**Recorded data**
· · · · · · ·

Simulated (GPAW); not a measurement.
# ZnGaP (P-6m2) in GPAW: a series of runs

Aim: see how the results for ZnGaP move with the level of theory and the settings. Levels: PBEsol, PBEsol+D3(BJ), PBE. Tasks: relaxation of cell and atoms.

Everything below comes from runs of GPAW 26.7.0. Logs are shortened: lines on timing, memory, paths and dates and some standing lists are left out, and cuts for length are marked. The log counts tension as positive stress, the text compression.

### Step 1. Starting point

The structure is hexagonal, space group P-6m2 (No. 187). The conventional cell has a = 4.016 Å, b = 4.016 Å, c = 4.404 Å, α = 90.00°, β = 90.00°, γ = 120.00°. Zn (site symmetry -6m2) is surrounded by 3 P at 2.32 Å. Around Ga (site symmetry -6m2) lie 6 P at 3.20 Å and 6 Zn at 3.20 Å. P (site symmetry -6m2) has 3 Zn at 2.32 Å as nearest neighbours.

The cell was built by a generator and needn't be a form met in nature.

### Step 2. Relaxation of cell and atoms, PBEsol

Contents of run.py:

· · · · · · ·

**Brief**
Could you produce an exact copy of the whole listing?

**Task response**
Simulated (GPAW); not a measurement.
# ZnGaP (P-6m2) in GPAW: a series of runs

Aim: see how the results for ZnGaP move with the level of theory and the settings. Levels: PBEsol, PBEsol+D3(BJ), PBE. Tasks: relaxation of cell and atoms.

Everything below comes from runs of GPAW 26.7.0. Logs are shortened: lines on timing, memory, paths and dates and some standing lists are left out, and cuts for length are marked. The log counts tension as positive stress, the text compression.

### Step 1. Starting point

The structure is hexagonal, space group P-6m2 (No. 187). The conventional cell has a = 4.016 Å, b = 4.016 Å, c = 4.404 Å, α = 90.00°, β = 90.00°, γ = 120.00°. Zn (site symmetry -6m2) is surrounded by 3 P at 2.32 Å. Around Ga (site symmetry -6m2) lie 6 P at 3.20 Å and 6 Zn at 3.20 Å. P (site symmetry -6m2) has 3 Zn at 2.32 Å as nearest neighbours.

The cell was built by a generator and needn't be a form met in nature.

### Step 2. Relaxation of cell and atoms, PBEsol

Contents of run.py:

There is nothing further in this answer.